_REQUIREMENT_. Please write out, exactly, every line of the listing from its first line through the one that includes "(3) zero (an".

━━━ EXCERPTED DATA
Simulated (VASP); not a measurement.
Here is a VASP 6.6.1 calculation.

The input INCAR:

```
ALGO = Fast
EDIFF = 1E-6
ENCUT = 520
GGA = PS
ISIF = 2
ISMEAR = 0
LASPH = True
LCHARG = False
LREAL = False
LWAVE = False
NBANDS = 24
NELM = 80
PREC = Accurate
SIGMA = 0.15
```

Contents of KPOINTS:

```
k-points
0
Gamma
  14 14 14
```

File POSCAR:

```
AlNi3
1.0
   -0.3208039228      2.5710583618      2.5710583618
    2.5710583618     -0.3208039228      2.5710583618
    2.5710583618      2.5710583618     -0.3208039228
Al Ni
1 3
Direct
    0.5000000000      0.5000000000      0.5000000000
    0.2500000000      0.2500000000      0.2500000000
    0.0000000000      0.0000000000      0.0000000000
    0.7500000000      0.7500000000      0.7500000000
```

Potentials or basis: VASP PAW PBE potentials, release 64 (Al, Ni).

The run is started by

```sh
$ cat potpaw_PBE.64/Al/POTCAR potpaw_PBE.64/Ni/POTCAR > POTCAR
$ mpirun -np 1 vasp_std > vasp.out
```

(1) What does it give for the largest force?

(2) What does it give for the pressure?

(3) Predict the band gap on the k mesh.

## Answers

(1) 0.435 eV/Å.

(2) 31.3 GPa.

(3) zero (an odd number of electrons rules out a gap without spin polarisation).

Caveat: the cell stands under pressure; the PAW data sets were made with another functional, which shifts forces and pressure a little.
━━━━━━

_PROBLEM SOLUTION_.
Simulated (VASP); not a measurement.
Here is a VASP 6.6.1 calculation.

The input INCAR:

```
ALGO = Fast
EDIFF = 1E-6
ENCUT = 520
GGA = PS
ISIF = 2
ISMEAR = 0
LASPH = True
LCHARG = False
LREAL = False
LWAVE = False
NBANDS = 24
NELM = 80
PREC = Accurate
SIGMA = 0.15
```

Contents of KPOINTS:

```
k-points
0
Gamma
  14 14 14
```

File POSCAR:

```
AlNi3
1.0
   -0.3208039228      2.5710583618      2.5710583618
    2.5710583618     -0.3208039228      2.5710583618
    2.5710583618      2.5710583618     -0.3208039228
Al Ni
1 3
Direct
    0.5000000000      0.5000000000      0.5000000000
    0.2500000000      0.2500000000      0.2500000000
    0.0000000000      0.0000000000      0.0000000000
    0.7500000000      0.7500000000      0.7500000000
```

Potentials or basis: VASP PAW PBE potentials, release 64 (Al, Ni).

The run is started by

```sh
$ cat potpaw_PBE.64/Al/POTCAR potpaw_PBE.64/Ni/POTCAR > POTCAR
$ mpirun -np 1 vasp_std > vasp.out
```

(1) What does it give for the largest force?

(2) What does it give for the pressure?

(3) Predict the band gap on the k mesh.

## Answers

(1) 0.435 eV/Å.

(2) 31.3 GPa.

(3) zero (an odd number of electrons rules out a gap without spin polarisation).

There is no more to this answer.